* **Work order**: From the top of the entries below through the line containing "8.11 | 0.43 |", return every line exactly as written, please, and stop there.

▼
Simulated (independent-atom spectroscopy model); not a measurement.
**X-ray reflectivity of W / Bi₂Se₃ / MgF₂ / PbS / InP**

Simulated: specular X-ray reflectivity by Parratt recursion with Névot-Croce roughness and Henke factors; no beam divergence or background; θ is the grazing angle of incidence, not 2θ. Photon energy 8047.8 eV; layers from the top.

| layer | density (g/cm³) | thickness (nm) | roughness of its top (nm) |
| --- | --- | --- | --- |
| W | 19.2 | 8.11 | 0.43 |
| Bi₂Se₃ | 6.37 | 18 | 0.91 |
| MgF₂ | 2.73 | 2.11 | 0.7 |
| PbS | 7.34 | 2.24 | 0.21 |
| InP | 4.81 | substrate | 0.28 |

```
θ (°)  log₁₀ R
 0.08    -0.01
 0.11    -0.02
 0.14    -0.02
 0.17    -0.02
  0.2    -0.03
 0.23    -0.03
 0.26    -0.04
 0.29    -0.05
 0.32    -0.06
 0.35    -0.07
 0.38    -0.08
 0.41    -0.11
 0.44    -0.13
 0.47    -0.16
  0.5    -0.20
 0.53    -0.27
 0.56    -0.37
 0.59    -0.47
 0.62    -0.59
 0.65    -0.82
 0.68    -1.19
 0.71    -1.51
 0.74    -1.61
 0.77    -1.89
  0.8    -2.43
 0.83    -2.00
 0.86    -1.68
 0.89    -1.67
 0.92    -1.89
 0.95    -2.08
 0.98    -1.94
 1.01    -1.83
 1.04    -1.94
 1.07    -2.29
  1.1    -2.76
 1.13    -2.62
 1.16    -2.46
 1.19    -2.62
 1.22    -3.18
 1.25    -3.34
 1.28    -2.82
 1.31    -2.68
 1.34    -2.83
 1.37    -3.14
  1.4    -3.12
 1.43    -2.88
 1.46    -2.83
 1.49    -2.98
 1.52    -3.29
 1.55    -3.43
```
▲

* **Task output**:
Simulated (independent-atom spectroscopy model); not a measurement.
**X-ray reflectivity of W / Bi₂Se₃ / MgF₂ / PbS / InP**

Simulated: specular X-ray reflectivity by Parratt recursion with Névot-Croce roughness and Henke factors; no beam divergence or background; θ is the grazing angle of incidence, not 2θ. Photon energy 8047.8 eV; layers from the top.

| layer | density (g/cm³) | thickness (nm) | roughness of its top (nm) |
| --- | --- | --- | --- |
| W | 19.2 | 8.11 | 0.43 |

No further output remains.